# Work request
All lines of the listing below are to be printed again exactly.

*** Dataset ***

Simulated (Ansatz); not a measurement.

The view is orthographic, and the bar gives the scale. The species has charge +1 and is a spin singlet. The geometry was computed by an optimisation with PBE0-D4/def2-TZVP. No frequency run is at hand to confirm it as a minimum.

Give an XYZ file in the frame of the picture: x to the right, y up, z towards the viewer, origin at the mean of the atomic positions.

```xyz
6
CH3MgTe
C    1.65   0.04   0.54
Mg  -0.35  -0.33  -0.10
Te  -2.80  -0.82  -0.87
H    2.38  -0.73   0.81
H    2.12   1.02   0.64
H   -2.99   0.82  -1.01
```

*** End of Dataset ***

# Solution
Simulated (Ansatz); not a measurement.

The view is orthographic, and the bar gives the scale. The species has charge +1 and is a spin singlet. The geometry was computed by an optimisation with PBE0-D4/def2-TZVP. No frequency run is at hand to confirm it as a minimum.

Give an XYZ file in the frame of the picture: x to the right, y up, z towards the viewer, origin at the mean of the atomic positions.

```xyz
6
CH3MgTe
C    1.65   0.04   0.54
Mg  -0.35  -0.33  -0.10
Te  -2.80  -0.82  -0.87
H    2.38  -0.73   0.81
H    2.12   1.02   0.64
H   -2.99   0.82  -1.01
```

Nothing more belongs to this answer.